• Assigned task: Retype the material exactly, ending with the line containing "Answer: Zero (bands".

• Data provided:
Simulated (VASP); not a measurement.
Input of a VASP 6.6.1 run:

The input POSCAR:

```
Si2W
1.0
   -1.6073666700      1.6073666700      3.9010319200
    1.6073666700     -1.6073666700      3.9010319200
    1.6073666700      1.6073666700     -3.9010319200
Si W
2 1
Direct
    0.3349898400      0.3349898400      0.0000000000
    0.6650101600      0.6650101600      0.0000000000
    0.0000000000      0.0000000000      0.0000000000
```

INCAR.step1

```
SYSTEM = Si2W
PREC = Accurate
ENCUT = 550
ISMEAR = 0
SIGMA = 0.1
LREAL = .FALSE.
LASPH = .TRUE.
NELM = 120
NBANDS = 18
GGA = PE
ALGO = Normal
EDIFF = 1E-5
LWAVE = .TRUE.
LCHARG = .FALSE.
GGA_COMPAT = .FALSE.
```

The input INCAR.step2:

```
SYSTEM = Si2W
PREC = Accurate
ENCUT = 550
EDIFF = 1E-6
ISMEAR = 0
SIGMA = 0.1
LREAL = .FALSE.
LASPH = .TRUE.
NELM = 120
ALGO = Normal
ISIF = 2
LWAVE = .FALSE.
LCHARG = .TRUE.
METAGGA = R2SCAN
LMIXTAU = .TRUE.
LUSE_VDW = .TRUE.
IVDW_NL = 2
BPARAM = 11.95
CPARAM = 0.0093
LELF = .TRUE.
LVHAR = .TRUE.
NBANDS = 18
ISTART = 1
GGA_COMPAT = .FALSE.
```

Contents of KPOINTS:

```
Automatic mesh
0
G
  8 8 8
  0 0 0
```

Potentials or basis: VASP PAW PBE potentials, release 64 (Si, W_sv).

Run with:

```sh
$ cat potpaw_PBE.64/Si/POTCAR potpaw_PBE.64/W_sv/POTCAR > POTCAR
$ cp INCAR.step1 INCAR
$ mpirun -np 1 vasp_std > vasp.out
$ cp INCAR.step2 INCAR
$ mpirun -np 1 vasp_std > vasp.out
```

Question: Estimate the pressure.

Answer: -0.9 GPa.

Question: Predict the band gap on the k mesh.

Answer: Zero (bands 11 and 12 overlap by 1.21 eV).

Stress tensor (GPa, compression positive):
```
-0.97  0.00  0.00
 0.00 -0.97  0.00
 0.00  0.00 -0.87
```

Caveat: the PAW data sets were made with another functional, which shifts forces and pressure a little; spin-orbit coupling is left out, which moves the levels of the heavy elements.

• Exercise answer:
Simulated (VASP); not a measurement.
Input of a VASP 6.6.1 run:

The input POSCAR:

```
Si2W
1.0
   -1.6073666700      1.6073666700      3.9010319200
    1.6073666700     -1.6073666700      3.9010319200
    1.6073666700      1.6073666700     -3.9010319200
Si W
2 1
Direct
    0.3349898400      0.3349898400      0.0000000000
    0.6650101600      0.6650101600      0.0000000000
    0.0000000000      0.0000000000      0.0000000000
```

INCAR.step1

```
SYSTEM = Si2W
PREC = Accurate
ENCUT = 550
ISMEAR = 0
SIGMA = 0.1
LREAL = .FALSE.
LASPH = .TRUE.
NELM = 120
NBANDS = 18
GGA = PE
ALGO = Normal
EDIFF = 1E-5
LWAVE = .TRUE.
LCHARG = .FALSE.
GGA_COMPAT = .FALSE.
```

The input INCAR.step2:

```
SYSTEM = Si2W
PREC = Accurate
ENCUT = 550
EDIFF = 1E-6
ISMEAR = 0
SIGMA = 0.1
LREAL = .FALSE.
LASPH = .TRUE.
NELM = 120
ALGO = Normal
ISIF = 2
LWAVE = .FALSE.
LCHARG = .TRUE.
METAGGA = R2SCAN
LMIXTAU = .TRUE.
LUSE_VDW = .TRUE.
IVDW_NL = 2
BPARAM = 11.95
CPARAM = 0.0093
LELF = .TRUE.
LVHAR = .TRUE.
NBANDS = 18
ISTART = 1
GGA_COMPAT = .FALSE.
```

Contents of KPOINTS:

```
Automatic mesh
0
G
  8 8 8
  0 0 0
```

Potentials or basis: VASP PAW PBE potentials, release 64 (Si, W_sv).

Run with:

```sh
$ cat potpaw_PBE.64/Si/POTCAR potpaw_PBE.64/W_sv/POTCAR > POTCAR
$ cp INCAR.step1 INCAR
$ mpirun -np 1 vasp_std > vasp.out
$ cp INCAR.step2 INCAR
$ mpirun -np 1 vasp_std > vasp.out
```

Question: Estimate the pressure.

Answer: -0.9 GPa.

Question: Predict the band gap on the k mesh.

Answer: Zero (bands 11 and 12 overlap by 1.21 eV).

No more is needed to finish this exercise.